== Records provided

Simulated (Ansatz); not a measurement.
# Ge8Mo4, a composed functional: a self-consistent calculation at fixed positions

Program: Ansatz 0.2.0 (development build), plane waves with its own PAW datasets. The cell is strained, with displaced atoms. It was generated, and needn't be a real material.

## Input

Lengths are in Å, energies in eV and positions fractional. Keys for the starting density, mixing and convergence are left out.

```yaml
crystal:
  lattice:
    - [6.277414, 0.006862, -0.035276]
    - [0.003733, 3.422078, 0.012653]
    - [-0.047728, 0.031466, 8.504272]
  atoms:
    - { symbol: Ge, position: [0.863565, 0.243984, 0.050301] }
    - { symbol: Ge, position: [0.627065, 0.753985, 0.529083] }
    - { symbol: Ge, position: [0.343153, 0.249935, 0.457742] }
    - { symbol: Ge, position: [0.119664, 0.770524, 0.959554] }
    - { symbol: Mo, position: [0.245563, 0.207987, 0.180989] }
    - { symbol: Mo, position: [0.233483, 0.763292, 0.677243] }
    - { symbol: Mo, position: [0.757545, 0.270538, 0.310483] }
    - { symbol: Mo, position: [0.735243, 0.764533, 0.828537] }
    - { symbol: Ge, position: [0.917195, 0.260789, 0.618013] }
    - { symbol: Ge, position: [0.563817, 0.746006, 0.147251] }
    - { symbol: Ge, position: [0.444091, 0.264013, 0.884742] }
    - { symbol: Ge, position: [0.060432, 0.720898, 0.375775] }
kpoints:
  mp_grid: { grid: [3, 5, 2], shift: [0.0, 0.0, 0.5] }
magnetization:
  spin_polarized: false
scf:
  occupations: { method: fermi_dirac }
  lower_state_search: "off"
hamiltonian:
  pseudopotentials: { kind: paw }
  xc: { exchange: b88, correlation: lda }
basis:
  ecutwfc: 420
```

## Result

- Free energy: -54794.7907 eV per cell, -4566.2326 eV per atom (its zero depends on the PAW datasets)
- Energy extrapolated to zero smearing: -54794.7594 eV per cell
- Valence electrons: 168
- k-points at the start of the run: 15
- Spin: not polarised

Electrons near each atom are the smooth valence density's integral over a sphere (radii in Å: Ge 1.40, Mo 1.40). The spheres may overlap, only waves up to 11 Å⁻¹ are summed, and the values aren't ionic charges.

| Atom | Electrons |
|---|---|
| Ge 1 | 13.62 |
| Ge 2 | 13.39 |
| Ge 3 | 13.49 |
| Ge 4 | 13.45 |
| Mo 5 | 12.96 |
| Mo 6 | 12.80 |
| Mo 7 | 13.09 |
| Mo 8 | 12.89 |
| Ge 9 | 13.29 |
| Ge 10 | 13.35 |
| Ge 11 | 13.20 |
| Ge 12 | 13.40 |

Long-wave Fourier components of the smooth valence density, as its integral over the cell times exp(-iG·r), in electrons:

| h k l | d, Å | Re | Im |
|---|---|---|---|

====

__Assigned task__:
Of all the entries above, retype exactly the lines from the line with "Electrons near each" to the line with "Long-wave Fourier components", both included, and no others.

__Result__:
Electrons near each atom are the smooth valence density's integral over a sphere (radii in Å: Ge 1.40, Mo 1.40). The spheres may overlap, only waves up to 11 Å⁻¹ are summed, and the values aren't ionic charges.

| Atom | Electrons |
|---|---|
| Ge 1 | 13.62 |
| Ge 2 | 13.39 |
| Ge 3 | 13.49 |
| Ge 4 | 13.45 |
| Mo 5 | 12.96 |
| Mo 6 | 12.80 |
| Mo 7 | 13.09 |
| Mo 8 | 12.89 |
| Ge 9 | 13.29 |
| Ge 10 | 13.35 |
| Ge 11 | 13.20 |
| Ge 12 | 13.40 |

Long-wave Fourier components of the smooth valence density, as its integral over the cell times exp(-iG·r), in electrons:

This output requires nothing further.